* **Provided information**:
• • • • •
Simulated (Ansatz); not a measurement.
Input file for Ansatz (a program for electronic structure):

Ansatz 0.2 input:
• • • • •

* **Action item**:
Above are the entries; return each one exactly.

* **Worked solution**:
Simulated (Ansatz); not a measurement.
Input file for Ansatz (a program for electronic structure):

Ansatz 0.2 input:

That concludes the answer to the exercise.